Given entries START

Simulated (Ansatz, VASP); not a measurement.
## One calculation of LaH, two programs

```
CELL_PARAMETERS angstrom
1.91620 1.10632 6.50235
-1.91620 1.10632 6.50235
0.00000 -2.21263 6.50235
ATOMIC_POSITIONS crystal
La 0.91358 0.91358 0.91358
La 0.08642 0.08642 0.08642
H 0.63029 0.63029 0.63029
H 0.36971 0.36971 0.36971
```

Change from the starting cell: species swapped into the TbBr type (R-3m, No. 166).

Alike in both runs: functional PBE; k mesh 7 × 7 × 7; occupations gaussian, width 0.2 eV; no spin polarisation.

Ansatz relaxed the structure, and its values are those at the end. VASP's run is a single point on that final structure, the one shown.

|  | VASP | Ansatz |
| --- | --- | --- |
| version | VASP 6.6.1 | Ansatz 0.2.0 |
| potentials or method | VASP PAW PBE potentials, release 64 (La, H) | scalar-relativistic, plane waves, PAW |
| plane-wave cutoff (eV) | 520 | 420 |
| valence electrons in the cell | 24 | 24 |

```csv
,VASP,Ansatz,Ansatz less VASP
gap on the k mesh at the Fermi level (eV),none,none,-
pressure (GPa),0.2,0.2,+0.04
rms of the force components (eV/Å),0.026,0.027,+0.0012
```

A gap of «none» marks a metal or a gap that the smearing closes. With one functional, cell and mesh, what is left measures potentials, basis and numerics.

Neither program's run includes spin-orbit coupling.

Given entries END

Action item: Among the records above, repeat exactly the line with "cell | 24 | 24 |", the line with "basis and numerics.", and every line in between, and only those.

Answer area:
| valence electrons in the cell | 24 | 24 |

```csv
,VASP,Ansatz,Ansatz less VASP
gap on the k mesh at the Fermi level (eV),none,none,-
pressure (GPa),0.2,0.2,+0.04
rms of the force components (eV/Å),0.026,0.027,+0.0012
```

A gap of «none» marks a metal or a gap that the smearing closes. With one functional, cell and mesh, what is left measures potentials, basis and numerics.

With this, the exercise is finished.